**** INFORMATION PROVIDED ****

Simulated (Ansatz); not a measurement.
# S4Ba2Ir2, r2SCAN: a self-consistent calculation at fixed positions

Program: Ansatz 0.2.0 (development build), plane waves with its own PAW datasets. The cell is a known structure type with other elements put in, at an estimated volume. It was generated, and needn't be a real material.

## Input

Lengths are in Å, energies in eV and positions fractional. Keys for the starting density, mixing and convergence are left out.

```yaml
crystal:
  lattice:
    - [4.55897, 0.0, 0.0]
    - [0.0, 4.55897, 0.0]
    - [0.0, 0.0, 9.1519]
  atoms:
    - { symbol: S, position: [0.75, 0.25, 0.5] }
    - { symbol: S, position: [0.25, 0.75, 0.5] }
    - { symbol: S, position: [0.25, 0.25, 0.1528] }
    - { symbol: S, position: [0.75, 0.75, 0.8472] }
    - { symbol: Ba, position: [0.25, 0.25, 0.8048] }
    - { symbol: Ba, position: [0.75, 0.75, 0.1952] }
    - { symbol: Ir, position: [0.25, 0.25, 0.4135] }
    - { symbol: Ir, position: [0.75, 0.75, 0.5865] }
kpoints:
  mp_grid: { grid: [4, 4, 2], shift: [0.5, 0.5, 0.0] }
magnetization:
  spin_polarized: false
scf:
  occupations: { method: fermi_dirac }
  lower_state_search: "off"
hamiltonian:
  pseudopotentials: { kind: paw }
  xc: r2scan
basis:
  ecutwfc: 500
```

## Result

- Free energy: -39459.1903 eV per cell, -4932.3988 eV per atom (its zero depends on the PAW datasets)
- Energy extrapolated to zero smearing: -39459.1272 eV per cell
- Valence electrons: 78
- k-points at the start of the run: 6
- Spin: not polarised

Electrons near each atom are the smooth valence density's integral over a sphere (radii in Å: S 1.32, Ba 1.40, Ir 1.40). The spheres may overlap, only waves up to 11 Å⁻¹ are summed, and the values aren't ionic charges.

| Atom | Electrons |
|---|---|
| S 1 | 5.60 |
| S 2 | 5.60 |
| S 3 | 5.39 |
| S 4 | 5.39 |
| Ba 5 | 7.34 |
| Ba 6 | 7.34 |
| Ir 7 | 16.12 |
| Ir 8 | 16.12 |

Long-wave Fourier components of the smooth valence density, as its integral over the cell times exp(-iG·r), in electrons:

****

WORK TASK:
Once you find the line with "- Energy extrapolated" above, print it and every line after it up to and including the line with "S 4 | 5.39 |", exactly as written and nothing else.

EXERCISE SOLUTION:
- Energy extrapolated to zero smearing: -39459.1272 eV per cell
- Valence electrons: 78
- k-points at the start of the run: 6
- Spin: not polarised

Electrons near each atom are the smooth valence density's integral over a sphere (radii in Å: S 1.32, Ba 1.40, Ir 1.40). The spheres may overlap, only waves up to 11 Å⁻¹ are summed, and the values aren't ionic charges.

| Atom | Electrons |
|---|---|
| S 1 | 5.60 |
| S 2 | 5.60 |
| S 3 | 5.39 |
| S 4 | 5.39 |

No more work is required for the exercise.